****
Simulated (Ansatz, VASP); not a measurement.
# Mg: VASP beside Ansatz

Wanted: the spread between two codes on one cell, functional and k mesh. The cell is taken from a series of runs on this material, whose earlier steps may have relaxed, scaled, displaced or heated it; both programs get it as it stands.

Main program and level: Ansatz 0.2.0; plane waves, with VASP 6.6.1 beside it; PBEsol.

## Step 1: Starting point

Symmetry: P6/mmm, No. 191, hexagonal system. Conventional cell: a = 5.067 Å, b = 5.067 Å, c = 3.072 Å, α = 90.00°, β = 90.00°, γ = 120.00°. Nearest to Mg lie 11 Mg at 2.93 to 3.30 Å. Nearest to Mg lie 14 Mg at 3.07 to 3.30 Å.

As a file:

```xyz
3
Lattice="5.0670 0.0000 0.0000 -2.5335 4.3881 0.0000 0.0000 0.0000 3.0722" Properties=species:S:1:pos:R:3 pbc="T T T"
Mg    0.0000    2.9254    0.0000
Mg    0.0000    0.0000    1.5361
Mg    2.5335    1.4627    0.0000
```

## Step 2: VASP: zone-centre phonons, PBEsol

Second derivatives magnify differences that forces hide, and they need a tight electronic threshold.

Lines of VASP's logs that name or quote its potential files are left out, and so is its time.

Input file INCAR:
****

BRIEF
Reply with every line of the material above, unaltered.

REPLY
Simulated (Ansatz, VASP); not a measurement.
# Mg: VASP beside Ansatz

Wanted: the spread between two codes on one cell, functional and k mesh. The cell is taken from a series of runs on this material, whose earlier steps may have relaxed, scaled, displaced or heated it; both programs get it as it stands.

Main program and level: Ansatz 0.2.0; plane waves, with VASP 6.6.1 beside it; PBEsol.

## Step 1: Starting point

Symmetry: P6/mmm, No. 191, hexagonal system. Conventional cell: a = 5.067 Å, b = 5.067 Å, c = 3.072 Å, α = 90.00°, β = 90.00°, γ = 120.00°. Nearest to Mg lie 11 Mg at 2.93 to 3.30 Å. Nearest to Mg lie 14 Mg at 3.07 to 3.30 Å.

As a file:

```xyz
3
Lattice="5.0670 0.0000 0.0000 -2.5335 4.3881 0.0000 0.0000 0.0000 3.0722" Properties=species:S:1:pos:R:3 pbc="T T T"
Mg    0.0000    2.9254    0.0000
Mg    0.0000    0.0000    1.5361
Mg    2.5335    1.4627    0.0000
```

## Step 2: VASP: zone-centre phonons, PBEsol

Second derivatives magnify differences that forces hide, and they need a tight electronic threshold.

Lines of VASP's logs that name or quote its potential files are left out, and so is its time.

Input file INCAR:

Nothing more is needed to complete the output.